▶ _Exercise_
Print the data exactly, leaving nothing out.

▶ _Data extract_
>>

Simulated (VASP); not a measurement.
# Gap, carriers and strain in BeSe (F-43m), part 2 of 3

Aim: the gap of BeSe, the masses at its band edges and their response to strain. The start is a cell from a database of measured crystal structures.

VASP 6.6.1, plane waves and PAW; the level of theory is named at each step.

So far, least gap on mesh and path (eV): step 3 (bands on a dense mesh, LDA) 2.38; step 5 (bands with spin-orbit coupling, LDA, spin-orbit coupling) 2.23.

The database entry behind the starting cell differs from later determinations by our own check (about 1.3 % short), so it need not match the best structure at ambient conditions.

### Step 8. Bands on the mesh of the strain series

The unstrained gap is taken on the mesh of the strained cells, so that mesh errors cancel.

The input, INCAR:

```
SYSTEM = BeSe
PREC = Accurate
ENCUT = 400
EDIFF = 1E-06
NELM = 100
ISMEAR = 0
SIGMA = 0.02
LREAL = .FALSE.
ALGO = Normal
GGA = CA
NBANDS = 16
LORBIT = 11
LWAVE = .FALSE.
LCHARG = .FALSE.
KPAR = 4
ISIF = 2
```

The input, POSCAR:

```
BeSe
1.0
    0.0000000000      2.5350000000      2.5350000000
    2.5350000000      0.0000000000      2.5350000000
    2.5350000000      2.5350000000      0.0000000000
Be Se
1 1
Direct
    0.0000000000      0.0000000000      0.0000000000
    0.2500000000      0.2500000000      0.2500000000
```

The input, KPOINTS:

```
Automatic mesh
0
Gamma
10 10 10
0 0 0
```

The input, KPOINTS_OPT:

<<

▶ _Expected answer_
Simulated (VASP); not a measurement.
# Gap, carriers and strain in BeSe (F-43m), part 2 of 3

Aim: the gap of BeSe, the masses at its band edges and their response to strain. The start is a cell from a database of measured crystal structures.

VASP 6.6.1, plane waves and PAW; the level of theory is named at each step.

So far, least gap on mesh and path (eV): step 3 (bands on a dense mesh, LDA) 2.38; step 5 (bands with spin-orbit coupling, LDA, spin-orbit coupling) 2.23.

The database entry behind the starting cell differs from later determinations by our own check (about 1.3 % short), so it need not match the best structure at ambient conditions.

### Step 8. Bands on the mesh of the strain series

The unstrained gap is taken on the mesh of the strained cells, so that mesh errors cancel.

The input, INCAR:

```
SYSTEM = BeSe
PREC = Accurate
ENCUT = 400
EDIFF = 1E-06
NELM = 100
ISMEAR = 0
SIGMA = 0.02
LREAL = .FALSE.
ALGO = Normal
GGA = CA
NBANDS = 16
LORBIT = 11
LWAVE = .FALSE.
LCHARG = .FALSE.
KPAR = 4
ISIF = 2
```

The input, POSCAR:

```
BeSe
1.0
    0.0000000000      2.5350000000      2.5350000000
    2.5350000000      0.0000000000      2.5350000000
    2.5350000000      2.5350000000      0.0000000000
Be Se
1 1
Direct
    0.0000000000      0.0000000000      0.0000000000
    0.2500000000      0.2500000000      0.2500000000
```

The input, KPOINTS:

```
Automatic mesh
0
Gamma
10 10 10
0 0 0
```

The input, KPOINTS_OPT:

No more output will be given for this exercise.